- - -

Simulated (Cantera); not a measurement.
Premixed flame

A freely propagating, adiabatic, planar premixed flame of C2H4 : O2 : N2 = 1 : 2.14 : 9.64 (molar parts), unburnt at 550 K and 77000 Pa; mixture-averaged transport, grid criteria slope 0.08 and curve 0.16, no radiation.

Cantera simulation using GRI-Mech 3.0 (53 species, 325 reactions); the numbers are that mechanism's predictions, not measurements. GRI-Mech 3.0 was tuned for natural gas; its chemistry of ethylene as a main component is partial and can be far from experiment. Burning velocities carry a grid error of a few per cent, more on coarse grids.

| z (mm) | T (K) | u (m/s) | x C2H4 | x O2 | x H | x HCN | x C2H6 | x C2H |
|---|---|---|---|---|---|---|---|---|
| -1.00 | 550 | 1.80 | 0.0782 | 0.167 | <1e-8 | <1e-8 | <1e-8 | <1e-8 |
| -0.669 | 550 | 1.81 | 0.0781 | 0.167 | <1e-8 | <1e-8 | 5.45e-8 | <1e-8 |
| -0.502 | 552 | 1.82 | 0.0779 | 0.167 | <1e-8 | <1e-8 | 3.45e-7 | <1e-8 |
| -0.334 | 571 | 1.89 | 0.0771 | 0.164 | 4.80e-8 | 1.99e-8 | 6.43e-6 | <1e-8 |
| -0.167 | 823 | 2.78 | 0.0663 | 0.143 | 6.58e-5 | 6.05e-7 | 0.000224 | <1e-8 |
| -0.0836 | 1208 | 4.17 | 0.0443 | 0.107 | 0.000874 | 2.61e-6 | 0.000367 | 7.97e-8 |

- - -

An exact restatement of all the entries above is needed.

Task answer
Simulated (Cantera); not a measurement.
Premixed flame

A freely propagating, adiabatic, planar premixed flame of C2H4 : O2 : N2 = 1 : 2.14 : 9.64 (molar parts), unburnt at 550 K and 77000 Pa; mixture-averaged transport, grid criteria slope 0.08 and curve 0.16, no radiation.

Cantera simulation using GRI-Mech 3.0 (53 species, 325 reactions); the numbers are that mechanism's predictions, not measurements. GRI-Mech 3.0 was tuned for natural gas; its chemistry of ethylene as a main component is partial and can be far from experiment. Burning velocities carry a grid error of a few per cent, more on coarse grids.

| z (mm) | T (K) | u (m/s) | x C2H4 | x O2 | x H | x HCN | x C2H6 | x C2H |
|---|---|---|---|---|---|---|---|---|
| -1.00 | 550 | 1.80 | 0.0782 | 0.167 | <1e-8 | <1e-8 | <1e-8 | <1e-8 |
| -0.669 | 550 | 1.81 | 0.0781 | 0.167 | <1e-8 | <1e-8 | 5.45e-8 | <1e-8 |
| -0.502 | 552 | 1.82 | 0.0779 | 0.167 | <1e-8 | <1e-8 | 3.45e-7 | <1e-8 |
| -0.334 | 571 | 1.89 | 0.0771 | 0.164 | 4.80e-8 | 1.99e-8 | 6.43e-6 | <1e-8 |
| -0.167 | 823 | 2.78 | 0.0663 | 0.143 | 6.58e-5 | 6.05e-7 | 0.000224 | <1e-8 |
| -0.0836 | 1208 | 4.17 | 0.0443 | 0.107 | 0.000874 | 2.61e-6 | 0.000367 | 7.97e-8 |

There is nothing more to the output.